## EXERCISE DATA
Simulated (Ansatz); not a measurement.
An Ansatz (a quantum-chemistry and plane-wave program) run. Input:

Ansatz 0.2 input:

## REQUIRED ACTION
Retype, exactly and with nothing added, the lines of the material above from the first through the one that contains "An Ansatz (a".

## RESPONSE AREA
Simulated (Ansatz); not a measurement.
An Ansatz (a quantum-chemistry and plane-wave program) run. Input:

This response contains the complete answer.